Work task:
When you reach the line that contains "4.1 | -0.50 |" in the data below, start reproducing lines exactly, and stop after the line that contains "VASP's potentials hold".

*** Block opens ***

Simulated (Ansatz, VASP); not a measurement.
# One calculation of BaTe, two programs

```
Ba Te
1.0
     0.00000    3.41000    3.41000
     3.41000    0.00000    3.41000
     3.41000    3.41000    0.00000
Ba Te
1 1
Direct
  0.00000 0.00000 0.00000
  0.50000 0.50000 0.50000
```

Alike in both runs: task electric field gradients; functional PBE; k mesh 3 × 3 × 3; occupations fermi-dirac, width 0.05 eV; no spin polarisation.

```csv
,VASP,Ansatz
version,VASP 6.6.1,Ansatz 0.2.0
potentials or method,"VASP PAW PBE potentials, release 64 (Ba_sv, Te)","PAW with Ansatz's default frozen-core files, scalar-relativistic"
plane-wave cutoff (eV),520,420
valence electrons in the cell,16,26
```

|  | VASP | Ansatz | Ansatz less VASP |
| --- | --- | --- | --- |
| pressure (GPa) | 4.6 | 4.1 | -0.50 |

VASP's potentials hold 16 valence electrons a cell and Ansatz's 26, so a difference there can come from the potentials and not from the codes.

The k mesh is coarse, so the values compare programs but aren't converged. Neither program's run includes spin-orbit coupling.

*** Block closes ***

Answer section:
| pressure (GPa) | 4.6 | 4.1 | -0.50 |

VASP's potentials hold 16 valence electrons a cell and Ansatz's 26, so a difference there can come from the potentials and not from the codes.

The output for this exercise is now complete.